» **Action item**: Output the full listing again without altering anything.

*** Block opens ***

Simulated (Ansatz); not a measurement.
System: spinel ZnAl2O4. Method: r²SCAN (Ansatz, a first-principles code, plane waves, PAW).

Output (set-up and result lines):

*** Block closes ***

» **Reply**:
Simulated (Ansatz); not a measurement.
System: spinel ZnAl2O4. Method: r²SCAN (Ansatz, a first-principles code, plane waves, PAW).

Output (set-up and result lines):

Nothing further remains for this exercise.